> [WORK TASK] Print exactly what the entries say, line by line, from the first line down to the one with "How does the run end?", inclusive.

> [GIVEN ENTRIES]
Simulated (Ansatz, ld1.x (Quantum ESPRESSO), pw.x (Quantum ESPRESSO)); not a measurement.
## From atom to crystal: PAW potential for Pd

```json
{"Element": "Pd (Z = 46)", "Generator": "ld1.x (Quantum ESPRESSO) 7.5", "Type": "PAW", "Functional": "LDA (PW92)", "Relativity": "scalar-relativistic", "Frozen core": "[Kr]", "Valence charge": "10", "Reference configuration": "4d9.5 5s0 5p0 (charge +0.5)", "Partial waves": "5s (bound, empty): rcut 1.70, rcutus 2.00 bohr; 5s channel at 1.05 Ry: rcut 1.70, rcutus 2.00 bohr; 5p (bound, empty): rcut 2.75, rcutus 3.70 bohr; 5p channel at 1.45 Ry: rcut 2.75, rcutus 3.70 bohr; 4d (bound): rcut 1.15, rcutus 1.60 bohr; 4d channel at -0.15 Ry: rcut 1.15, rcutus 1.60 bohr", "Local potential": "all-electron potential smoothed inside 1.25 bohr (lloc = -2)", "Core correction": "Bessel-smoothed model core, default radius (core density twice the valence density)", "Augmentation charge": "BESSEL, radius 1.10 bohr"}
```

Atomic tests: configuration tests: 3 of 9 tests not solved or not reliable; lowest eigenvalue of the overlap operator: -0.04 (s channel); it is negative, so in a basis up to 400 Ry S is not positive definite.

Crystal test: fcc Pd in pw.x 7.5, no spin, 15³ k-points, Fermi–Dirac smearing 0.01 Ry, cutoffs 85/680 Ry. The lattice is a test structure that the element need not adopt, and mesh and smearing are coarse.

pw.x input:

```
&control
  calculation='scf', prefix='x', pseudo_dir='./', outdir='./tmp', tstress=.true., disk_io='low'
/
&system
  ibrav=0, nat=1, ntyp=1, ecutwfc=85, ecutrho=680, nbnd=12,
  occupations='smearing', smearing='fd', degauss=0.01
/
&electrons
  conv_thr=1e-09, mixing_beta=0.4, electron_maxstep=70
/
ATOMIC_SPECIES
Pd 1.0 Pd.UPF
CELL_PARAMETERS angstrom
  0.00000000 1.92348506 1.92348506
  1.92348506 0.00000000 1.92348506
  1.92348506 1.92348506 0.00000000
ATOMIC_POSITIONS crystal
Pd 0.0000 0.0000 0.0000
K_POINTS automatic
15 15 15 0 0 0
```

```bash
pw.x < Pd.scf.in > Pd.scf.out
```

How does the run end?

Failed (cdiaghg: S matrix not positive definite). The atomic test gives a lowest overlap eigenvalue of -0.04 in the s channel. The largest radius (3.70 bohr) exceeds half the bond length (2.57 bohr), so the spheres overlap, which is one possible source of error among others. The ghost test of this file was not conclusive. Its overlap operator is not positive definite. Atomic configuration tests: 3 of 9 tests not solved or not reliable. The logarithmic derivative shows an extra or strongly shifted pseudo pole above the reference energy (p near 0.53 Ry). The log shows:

> [EXPECTED ANSWER]
Simulated (Ansatz, ld1.x (Quantum ESPRESSO), pw.x (Quantum ESPRESSO)); not a measurement.
## From atom to crystal: PAW potential for Pd

```json
{"Element": "Pd (Z = 46)", "Generator": "ld1.x (Quantum ESPRESSO) 7.5", "Type": "PAW", "Functional": "LDA (PW92)", "Relativity": "scalar-relativistic", "Frozen core": "[Kr]", "Valence charge": "10", "Reference configuration": "4d9.5 5s0 5p0 (charge +0.5)", "Partial waves": "5s (bound, empty): rcut 1.70, rcutus 2.00 bohr; 5s channel at 1.05 Ry: rcut 1.70, rcutus 2.00 bohr; 5p (bound, empty): rcut 2.75, rcutus 3.70 bohr; 5p channel at 1.45 Ry: rcut 2.75, rcutus 3.70 bohr; 4d (bound): rcut 1.15, rcutus 1.60 bohr; 4d channel at -0.15 Ry: rcut 1.15, rcutus 1.60 bohr", "Local potential": "all-electron potential smoothed inside 1.25 bohr (lloc = -2)", "Core correction": "Bessel-smoothed model core, default radius (core density twice the valence density)", "Augmentation charge": "BESSEL, radius 1.10 bohr"}
```

Atomic tests: configuration tests: 3 of 9 tests not solved or not reliable; lowest eigenvalue of the overlap operator: -0.04 (s channel); it is negative, so in a basis up to 400 Ry S is not positive definite.

Crystal test: fcc Pd in pw.x 7.5, no spin, 15³ k-points, Fermi–Dirac smearing 0.01 Ry, cutoffs 85/680 Ry. The lattice is a test structure that the element need not adopt, and mesh and smearing are coarse.

pw.x input:

```
&control
  calculation='scf', prefix='x', pseudo_dir='./', outdir='./tmp', tstress=.true., disk_io='low'
/
&system
  ibrav=0, nat=1, ntyp=1, ecutwfc=85, ecutrho=680, nbnd=12,
  occupations='smearing', smearing='fd', degauss=0.01
/
&electrons
  conv_thr=1e-09, mixing_beta=0.4, electron_maxstep=70
/
ATOMIC_SPECIES
Pd 1.0 Pd.UPF
CELL_PARAMETERS angstrom
  0.00000000 1.92348506 1.92348506
  1.92348506 0.00000000 1.92348506
  1.92348506 1.92348506 0.00000000
ATOMIC_POSITIONS crystal
Pd 0.0000 0.0000 0.0000
K_POINTS automatic
15 15 15 0 0 0
```

```bash
pw.x < Pd.scf.in > Pd.scf.out
```

How does the run end?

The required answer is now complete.